__Extracted material__

# # # #

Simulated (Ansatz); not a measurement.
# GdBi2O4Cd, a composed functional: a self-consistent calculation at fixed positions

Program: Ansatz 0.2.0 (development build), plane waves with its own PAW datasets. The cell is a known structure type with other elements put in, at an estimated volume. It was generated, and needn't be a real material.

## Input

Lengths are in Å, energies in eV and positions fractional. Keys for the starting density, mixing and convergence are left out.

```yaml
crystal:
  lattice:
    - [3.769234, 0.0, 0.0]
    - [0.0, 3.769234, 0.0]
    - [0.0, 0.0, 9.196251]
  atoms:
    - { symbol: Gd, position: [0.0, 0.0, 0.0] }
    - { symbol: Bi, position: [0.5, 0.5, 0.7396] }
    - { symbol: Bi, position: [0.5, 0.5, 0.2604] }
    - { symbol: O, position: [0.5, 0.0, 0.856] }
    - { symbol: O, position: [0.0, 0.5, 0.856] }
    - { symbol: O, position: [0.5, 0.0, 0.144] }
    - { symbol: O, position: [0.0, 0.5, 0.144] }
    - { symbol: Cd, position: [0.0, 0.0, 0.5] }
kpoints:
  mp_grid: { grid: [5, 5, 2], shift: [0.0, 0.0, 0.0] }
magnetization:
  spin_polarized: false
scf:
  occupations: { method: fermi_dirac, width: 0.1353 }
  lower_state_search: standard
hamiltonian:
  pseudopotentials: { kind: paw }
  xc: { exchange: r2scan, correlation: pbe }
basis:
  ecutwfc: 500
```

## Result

# # # #

__Work item__
Starting from the top of the records and ending at the line that contains "# GdBi2O4Cd, a", repeat each line exactly and return only those lines.

__Reply__
Simulated (Ansatz); not a measurement.
# GdBi2O4Cd, a composed functional: a self-consistent calculation at fixed positions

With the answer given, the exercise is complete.